* **Data under study**:
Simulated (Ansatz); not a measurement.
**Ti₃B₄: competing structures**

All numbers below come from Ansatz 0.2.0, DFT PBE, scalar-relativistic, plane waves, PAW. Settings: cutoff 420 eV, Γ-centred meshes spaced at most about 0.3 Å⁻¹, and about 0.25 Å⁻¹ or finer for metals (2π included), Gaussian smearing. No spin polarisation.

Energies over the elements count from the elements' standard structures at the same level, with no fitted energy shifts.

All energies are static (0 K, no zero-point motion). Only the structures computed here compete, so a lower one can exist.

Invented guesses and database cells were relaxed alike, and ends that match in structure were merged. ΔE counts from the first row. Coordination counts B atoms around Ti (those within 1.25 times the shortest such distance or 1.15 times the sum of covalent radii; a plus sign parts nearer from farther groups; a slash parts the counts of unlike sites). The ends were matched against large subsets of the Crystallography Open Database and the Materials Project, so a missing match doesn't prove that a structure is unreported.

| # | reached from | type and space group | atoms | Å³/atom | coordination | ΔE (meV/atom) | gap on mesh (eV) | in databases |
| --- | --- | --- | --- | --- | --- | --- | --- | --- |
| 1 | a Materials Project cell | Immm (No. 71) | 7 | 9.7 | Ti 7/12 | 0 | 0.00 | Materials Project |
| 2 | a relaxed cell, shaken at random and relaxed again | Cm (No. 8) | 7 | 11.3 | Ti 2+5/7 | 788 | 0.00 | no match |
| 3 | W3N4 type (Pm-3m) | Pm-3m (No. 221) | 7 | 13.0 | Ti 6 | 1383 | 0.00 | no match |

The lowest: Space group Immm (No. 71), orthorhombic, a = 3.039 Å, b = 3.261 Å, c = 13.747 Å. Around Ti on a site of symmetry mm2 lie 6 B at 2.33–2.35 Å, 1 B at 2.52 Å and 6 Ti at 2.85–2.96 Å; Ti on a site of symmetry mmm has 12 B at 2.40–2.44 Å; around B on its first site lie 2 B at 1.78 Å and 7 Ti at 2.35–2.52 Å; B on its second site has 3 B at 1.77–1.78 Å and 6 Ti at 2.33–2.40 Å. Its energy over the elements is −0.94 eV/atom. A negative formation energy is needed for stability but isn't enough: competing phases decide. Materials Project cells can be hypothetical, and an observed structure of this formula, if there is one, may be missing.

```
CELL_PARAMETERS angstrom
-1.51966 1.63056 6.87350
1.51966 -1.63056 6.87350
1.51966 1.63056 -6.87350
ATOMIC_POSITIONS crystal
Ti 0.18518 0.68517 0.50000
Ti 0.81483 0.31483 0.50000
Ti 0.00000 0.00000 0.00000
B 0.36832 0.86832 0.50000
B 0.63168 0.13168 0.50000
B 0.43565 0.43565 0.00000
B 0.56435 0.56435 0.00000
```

* **Work task**: Include the first line, the line containing "All energies are", and every line between them, copied exactly from the material above; output no other line.

* **Result**:
Simulated (Ansatz); not a measurement.
**Ti₃B₄: competing structures**

All numbers below come from Ansatz 0.2.0, DFT PBE, scalar-relativistic, plane waves, PAW. Settings: cutoff 420 eV, Γ-centred meshes spaced at most about 0.3 Å⁻¹, and about 0.25 Å⁻¹ or finer for metals (2π included), Gaussian smearing. No spin polarisation.

Energies over the elements count from the elements' standard structures at the same level, with no fitted energy shifts.

All energies are static (0 K, no zero-point motion). Only the structures computed here compete, so a lower one can exist.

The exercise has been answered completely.